Transcribe all the entries that follow, leaving nothing out.

────────────────

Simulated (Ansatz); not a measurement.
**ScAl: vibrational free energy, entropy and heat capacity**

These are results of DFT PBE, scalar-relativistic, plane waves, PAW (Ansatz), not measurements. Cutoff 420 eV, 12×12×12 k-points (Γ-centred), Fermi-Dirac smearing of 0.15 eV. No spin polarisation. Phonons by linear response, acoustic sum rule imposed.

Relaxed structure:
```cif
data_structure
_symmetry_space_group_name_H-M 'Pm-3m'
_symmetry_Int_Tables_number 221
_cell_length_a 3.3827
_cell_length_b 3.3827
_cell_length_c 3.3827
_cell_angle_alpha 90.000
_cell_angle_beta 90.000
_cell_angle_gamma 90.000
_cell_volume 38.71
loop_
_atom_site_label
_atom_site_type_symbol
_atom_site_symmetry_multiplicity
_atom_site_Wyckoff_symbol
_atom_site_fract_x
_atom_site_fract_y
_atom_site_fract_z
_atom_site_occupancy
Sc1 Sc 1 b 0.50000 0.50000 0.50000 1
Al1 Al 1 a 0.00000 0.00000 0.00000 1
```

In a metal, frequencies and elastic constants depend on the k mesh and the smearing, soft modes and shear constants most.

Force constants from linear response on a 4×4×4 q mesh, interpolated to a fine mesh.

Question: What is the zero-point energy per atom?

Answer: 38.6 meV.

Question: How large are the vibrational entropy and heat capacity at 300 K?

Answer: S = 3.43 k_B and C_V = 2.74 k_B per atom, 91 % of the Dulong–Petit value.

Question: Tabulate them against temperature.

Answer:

────────────────

> [WRITTEN SOLUTION]:
Simulated (Ansatz); not a measurement.
**ScAl: vibrational free energy, entropy and heat capacity**

These are results of DFT PBE, scalar-relativistic, plane waves, PAW (Ansatz), not measurements. Cutoff 420 eV, 12×12×12 k-points (Γ-centred), Fermi-Dirac smearing of 0.15 eV. No spin polarisation. Phonons by linear response, acoustic sum rule imposed.

Relaxed structure:
```cif
data_structure
_symmetry_space_group_name_H-M 'Pm-3m'
_symmetry_Int_Tables_number 221
_cell_length_a 3.3827
_cell_length_b 3.3827
_cell_length_c 3.3827
_cell_angle_alpha 90.000
_cell_angle_beta 90.000
_cell_angle_gamma 90.000
_cell_volume 38.71
loop_
_atom_site_label
_atom_site_type_symbol
_atom_site_symmetry_multiplicity
_atom_site_Wyckoff_symbol
_atom_site_fract_x
_atom_site_fract_y
_atom_site_fract_z
_atom_site_occupancy
Sc1 Sc 1 b 0.50000 0.50000 0.50000 1
Al1 Al 1 a 0.00000 0.00000 0.00000 1
```

In a metal, frequencies and elastic constants depend on the k mesh and the smearing, soft modes and shear constants most.

Force constants from linear response on a 4×4×4 q mesh, interpolated to a fine mesh.

Question: What is the zero-point energy per atom?

Answer: 38.6 meV.

Question: How large are the vibrational entropy and heat capacity at 300 K?

Answer: S = 3.43 k_B and C_V = 2.74 k_B per atom, 91 % of the Dulong–Petit value.

Question: Tabulate them against temperature.

Answer:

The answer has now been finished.